> _Required action_
With the first line as the start and the line containing "Base run: PHREEQC, ion-association" as the end, write out every line of the records exactly.

> _Records supplied_
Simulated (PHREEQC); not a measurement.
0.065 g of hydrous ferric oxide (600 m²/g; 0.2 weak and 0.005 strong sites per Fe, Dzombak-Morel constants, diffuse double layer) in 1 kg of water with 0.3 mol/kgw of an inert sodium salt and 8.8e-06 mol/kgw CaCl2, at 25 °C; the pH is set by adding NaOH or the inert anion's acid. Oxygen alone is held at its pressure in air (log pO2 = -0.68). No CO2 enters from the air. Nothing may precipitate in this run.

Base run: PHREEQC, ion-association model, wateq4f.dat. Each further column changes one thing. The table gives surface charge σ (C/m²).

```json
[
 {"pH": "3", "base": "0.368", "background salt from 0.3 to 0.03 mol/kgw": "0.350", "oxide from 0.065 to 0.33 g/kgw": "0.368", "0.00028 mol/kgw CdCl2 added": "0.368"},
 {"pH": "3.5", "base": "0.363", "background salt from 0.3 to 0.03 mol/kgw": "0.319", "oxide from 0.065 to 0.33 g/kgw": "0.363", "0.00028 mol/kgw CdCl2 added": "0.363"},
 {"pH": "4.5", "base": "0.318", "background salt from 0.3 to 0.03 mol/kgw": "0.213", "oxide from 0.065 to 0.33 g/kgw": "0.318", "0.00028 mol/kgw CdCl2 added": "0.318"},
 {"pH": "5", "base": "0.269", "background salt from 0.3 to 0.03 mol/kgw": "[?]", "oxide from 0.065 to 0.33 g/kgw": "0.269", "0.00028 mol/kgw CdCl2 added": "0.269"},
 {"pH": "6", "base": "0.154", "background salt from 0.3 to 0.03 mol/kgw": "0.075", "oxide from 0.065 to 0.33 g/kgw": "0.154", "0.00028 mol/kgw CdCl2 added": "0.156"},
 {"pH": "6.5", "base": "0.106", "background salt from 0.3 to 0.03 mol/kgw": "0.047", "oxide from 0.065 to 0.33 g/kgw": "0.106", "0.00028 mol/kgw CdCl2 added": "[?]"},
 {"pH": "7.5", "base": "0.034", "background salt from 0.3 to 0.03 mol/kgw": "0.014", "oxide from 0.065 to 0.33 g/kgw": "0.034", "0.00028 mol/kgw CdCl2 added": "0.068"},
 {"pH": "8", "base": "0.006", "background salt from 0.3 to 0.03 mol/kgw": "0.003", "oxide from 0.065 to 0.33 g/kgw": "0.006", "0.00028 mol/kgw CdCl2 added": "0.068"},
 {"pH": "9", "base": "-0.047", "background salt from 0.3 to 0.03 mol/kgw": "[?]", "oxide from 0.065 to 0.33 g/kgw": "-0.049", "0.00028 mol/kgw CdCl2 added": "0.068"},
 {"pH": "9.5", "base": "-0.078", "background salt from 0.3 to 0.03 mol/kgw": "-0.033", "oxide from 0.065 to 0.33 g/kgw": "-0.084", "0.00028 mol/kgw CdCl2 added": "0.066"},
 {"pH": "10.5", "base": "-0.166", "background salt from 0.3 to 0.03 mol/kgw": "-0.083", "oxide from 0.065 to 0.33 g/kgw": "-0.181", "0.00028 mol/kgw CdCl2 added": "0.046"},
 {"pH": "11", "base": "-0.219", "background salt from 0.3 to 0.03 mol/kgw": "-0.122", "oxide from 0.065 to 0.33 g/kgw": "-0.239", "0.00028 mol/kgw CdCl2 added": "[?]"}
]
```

> _Exercise result_
Simulated (PHREEQC); not a measurement.
0.065 g of hydrous ferric oxide (600 m²/g; 0.2 weak and 0.005 strong sites per Fe, Dzombak-Morel constants, diffuse double layer) in 1 kg of water with 0.3 mol/kgw of an inert sodium salt and 8.8e-06 mol/kgw CaCl2, at 25 °C; the pH is set by adding NaOH or the inert anion's acid. Oxygen alone is held at its pressure in air (log pO2 = -0.68). No CO2 enters from the air. Nothing may precipitate in this run.

Base run: PHREEQC, ion-association model, wateq4f.dat. Each further column changes one thing. The table gives surface charge σ (C/m²).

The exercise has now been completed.